Brief: Only one stretch of the listing below is wanted. Give it again exactly, from the line with "- Spin: not polarised" through the line with "2 | 15.08 |".

Listed entries:
=====

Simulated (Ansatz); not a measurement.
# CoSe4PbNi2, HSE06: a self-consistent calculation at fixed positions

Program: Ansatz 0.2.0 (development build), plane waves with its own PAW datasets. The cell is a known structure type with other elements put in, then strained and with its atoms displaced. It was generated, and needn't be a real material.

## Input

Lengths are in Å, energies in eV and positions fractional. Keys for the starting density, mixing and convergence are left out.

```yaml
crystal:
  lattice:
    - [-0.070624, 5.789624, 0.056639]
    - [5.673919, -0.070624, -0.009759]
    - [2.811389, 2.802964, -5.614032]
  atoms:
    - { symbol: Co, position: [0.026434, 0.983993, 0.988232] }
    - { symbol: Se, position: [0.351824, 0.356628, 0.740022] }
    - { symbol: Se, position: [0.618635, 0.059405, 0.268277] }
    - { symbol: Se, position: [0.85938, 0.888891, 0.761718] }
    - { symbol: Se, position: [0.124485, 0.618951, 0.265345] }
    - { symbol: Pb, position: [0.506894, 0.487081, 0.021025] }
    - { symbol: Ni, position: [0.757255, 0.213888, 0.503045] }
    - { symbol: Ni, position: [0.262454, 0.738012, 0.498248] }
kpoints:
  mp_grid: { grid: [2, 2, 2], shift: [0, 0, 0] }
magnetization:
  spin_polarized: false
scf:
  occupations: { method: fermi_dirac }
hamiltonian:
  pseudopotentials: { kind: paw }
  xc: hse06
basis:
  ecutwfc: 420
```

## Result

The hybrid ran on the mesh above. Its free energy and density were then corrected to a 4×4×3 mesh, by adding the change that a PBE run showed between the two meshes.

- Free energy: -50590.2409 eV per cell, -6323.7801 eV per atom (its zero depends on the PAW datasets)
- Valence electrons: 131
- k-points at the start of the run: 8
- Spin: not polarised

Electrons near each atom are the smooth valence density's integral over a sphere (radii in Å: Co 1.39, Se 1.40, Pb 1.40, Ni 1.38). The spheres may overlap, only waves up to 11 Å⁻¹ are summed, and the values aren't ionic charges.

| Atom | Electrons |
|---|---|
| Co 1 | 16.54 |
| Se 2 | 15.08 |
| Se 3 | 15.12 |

=====

Task response:
- Spin: not polarised

Electrons near each atom are the smooth valence density's integral over a sphere (radii in Å: Co 1.39, Se 1.40, Pb 1.40, Ni 1.38). The spheres may overlap, only waves up to 11 Å⁻¹ are summed, and the values aren't ionic charges.

| Atom | Electrons |
|---|---|
| Co 1 | 16.54 |
| Se 2 | 15.08 |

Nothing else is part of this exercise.